Only the first line of the listing and the lines after it, up to and including the one containing "Answer: 1.91 D.", should be retyped exactly.

**DATA LISTING:**
=== Section Start ===

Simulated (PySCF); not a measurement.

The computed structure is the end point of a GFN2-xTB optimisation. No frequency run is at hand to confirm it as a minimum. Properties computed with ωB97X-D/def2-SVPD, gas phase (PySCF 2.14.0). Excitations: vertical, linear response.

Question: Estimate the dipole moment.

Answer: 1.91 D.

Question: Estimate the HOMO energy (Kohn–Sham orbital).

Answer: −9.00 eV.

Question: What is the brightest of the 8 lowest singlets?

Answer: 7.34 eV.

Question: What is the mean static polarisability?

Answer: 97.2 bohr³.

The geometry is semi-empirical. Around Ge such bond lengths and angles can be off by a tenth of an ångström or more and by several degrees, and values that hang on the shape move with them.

=== Section End ===

**EXERCISE RESPONSE:**
Simulated (PySCF); not a measurement.

The computed structure is the end point of a GFN2-xTB optimisation. No frequency run is at hand to confirm it as a minimum. Properties computed with ωB97X-D/def2-SVPD, gas phase (PySCF 2.14.0). Excitations: vertical, linear response.

Question: Estimate the dipole moment.

Answer: 1.91 D.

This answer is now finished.